SUPPLIED MATERIAL:
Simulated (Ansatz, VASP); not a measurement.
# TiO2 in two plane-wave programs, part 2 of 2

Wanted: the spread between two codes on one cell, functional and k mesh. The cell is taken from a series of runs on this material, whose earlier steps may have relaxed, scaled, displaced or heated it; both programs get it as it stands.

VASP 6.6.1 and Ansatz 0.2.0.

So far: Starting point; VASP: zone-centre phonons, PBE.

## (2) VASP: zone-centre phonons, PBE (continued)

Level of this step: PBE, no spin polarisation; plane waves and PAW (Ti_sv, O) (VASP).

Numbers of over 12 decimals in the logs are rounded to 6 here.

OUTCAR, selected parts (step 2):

WORK ORDER:
Copy out each line of the records character for character.

SOLUTION:
Simulated (Ansatz, VASP); not a measurement.
# TiO2 in two plane-wave programs, part 2 of 2

Wanted: the spread between two codes on one cell, functional and k mesh. The cell is taken from a series of runs on this material, whose earlier steps may have relaxed, scaled, displaced or heated it; both programs get it as it stands.

VASP 6.6.1 and Ansatz 0.2.0.

So far: Starting point; VASP: zone-centre phonons, PBE.

## (2) VASP: zone-centre phonons, PBE (continued)

Level of this step: PBE, no spin polarisation; plane waves and PAW (Ti_sv, O) (VASP).

Numbers of over 12 decimals in the logs are rounded to 6 here.

OUTCAR, selected parts (step 2):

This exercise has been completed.